(TASK ITEM)
Copy the lines exactly. Begin at the first line of the data and stop after the line with "## 3. Levels and charges at this geometry".

───── ENTRIES SHOWN ─────

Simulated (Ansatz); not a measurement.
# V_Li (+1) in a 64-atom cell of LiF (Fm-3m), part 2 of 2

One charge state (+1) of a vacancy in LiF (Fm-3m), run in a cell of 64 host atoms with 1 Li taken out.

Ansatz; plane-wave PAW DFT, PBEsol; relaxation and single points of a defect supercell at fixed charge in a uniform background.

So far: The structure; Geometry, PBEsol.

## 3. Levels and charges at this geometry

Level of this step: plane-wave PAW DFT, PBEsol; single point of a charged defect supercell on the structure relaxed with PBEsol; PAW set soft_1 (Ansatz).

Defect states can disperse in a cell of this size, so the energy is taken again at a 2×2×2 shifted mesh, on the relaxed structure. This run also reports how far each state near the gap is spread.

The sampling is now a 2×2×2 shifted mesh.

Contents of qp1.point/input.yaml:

─────

(ANSWER SPACE)
Simulated (Ansatz); not a measurement.
# V_Li (+1) in a 64-atom cell of LiF (Fm-3m), part 2 of 2

One charge state (+1) of a vacancy in LiF (Fm-3m), run in a cell of 64 host atoms with 1 Li taken out.

Ansatz; plane-wave PAW DFT, PBEsol; relaxation and single points of a defect supercell at fixed charge in a uniform background.

So far: The structure; Geometry, PBEsol.

## 3. Levels and charges at this geometry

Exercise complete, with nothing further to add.